#### [Recorded data]
• • • • • • •

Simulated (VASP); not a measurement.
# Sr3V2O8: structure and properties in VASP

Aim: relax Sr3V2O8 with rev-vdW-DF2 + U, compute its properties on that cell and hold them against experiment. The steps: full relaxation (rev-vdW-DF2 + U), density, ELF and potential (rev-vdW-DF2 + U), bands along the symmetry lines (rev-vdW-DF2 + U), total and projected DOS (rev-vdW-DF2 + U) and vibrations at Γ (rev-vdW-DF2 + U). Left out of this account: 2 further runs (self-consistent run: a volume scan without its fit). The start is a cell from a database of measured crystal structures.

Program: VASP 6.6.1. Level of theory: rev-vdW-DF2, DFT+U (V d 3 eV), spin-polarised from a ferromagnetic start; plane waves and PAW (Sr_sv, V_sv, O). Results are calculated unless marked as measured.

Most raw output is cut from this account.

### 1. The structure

• • • • • • •

#### [Work request]
In the answer, every line above should be retyped exactly.

#### [Problem solution]
Simulated (VASP); not a measurement.
# Sr3V2O8: structure and properties in VASP

Aim: relax Sr3V2O8 with rev-vdW-DF2 + U, compute its properties on that cell and hold them against experiment. The steps: full relaxation (rev-vdW-DF2 + U), density, ELF and potential (rev-vdW-DF2 + U), bands along the symmetry lines (rev-vdW-DF2 + U), total and projected DOS (rev-vdW-DF2 + U) and vibrations at Γ (rev-vdW-DF2 + U). Left out of this account: 2 further runs (self-consistent run: a volume scan without its fit). The start is a cell from a database of measured crystal structures.

Program: VASP 6.6.1. Level of theory: rev-vdW-DF2, DFT+U (V d 3 eV), spin-polarised from a ferromagnetic start; plane waves and PAW (Sr_sv, V_sv, O). Results are calculated unless marked as measured.

Most raw output is cut from this account.

### 1. The structure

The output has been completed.